--- START ---

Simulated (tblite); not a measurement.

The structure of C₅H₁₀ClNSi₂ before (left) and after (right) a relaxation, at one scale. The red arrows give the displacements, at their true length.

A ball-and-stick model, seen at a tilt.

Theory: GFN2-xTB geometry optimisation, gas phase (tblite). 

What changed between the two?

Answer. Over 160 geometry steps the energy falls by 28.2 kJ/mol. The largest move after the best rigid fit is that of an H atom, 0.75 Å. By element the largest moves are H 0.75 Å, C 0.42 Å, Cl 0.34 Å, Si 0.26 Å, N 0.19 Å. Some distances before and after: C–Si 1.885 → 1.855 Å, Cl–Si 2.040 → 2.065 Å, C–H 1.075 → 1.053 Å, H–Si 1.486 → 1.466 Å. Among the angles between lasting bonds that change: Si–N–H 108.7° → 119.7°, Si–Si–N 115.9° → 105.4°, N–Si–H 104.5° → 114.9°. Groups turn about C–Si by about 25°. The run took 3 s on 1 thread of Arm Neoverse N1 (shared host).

--- END ---

Reproduce exactly the section above that begins at the line containing "The structure of" and ends at the line containing "What changed between the two?", leaving out all other lines.

The structure of C₅H₁₀ClNSi₂ before (left) and after (right) a relaxation, at one scale. The red arrows give the displacements, at their true length.

A ball-and-stick model, seen at a tilt.

Theory: GFN2-xTB geometry optimisation, gas phase (tblite). 

What changed between the two?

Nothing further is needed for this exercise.